• Provided material
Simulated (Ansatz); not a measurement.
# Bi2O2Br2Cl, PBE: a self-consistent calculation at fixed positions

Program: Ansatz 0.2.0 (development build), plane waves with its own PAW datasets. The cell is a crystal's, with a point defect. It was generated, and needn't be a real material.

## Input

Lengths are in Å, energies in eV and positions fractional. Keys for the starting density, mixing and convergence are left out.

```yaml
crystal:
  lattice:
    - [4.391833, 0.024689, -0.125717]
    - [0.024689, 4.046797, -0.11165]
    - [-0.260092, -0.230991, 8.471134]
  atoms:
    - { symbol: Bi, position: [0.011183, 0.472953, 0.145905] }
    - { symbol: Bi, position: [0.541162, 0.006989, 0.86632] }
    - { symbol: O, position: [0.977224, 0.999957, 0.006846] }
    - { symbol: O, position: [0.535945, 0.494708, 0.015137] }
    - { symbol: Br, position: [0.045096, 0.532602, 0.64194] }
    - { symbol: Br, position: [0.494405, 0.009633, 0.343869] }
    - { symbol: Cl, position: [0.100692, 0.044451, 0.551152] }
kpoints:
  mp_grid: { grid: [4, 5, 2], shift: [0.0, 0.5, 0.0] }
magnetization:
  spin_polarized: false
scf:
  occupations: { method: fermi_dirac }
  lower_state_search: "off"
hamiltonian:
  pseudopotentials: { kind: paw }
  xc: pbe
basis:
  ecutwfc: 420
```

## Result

• Work instruction
The answer must be a word-for-word restatement of the records.

• Response box
Simulated (Ansatz); not a measurement.
# Bi2O2Br2Cl, PBE: a self-consistent calculation at fixed positions

Program: Ansatz 0.2.0 (development build), plane waves with its own PAW datasets. The cell is a crystal's, with a point defect. It was generated, and needn't be a real material.

## Input

Lengths are in Å, energies in eV and positions fractional. Keys for the starting density, mixing and convergence are left out.

```yaml
crystal:
  lattice:
    - [4.391833, 0.024689, -0.125717]
    - [0.024689, 4.046797, -0.11165]
    - [-0.260092, -0.230991, 8.471134]
  atoms:
    - { symbol: Bi, position: [0.011183, 0.472953, 0.145905] }
    - { symbol: Bi, position: [0.541162, 0.006989, 0.86632] }
    - { symbol: O, position: [0.977224, 0.999957, 0.006846] }
    - { symbol: O, position: [0.535945, 0.494708, 0.015137] }
    - { symbol: Br, position: [0.045096, 0.532602, 0.64194] }
    - { symbol: Br, position: [0.494405, 0.009633, 0.343869] }
    - { symbol: Cl, position: [0.100692, 0.044451, 0.551152] }
kpoints:
  mp_grid: { grid: [4, 5, 2], shift: [0.0, 0.5, 0.0] }
magnetization:
  spin_polarized: false
scf:
  occupations: { method: fermi_dirac }
  lower_state_search: "off"
hamiltonian:
  pseudopotentials: { kind: paw }
  xc: pbe
basis:
  ecutwfc: 420
```

## Result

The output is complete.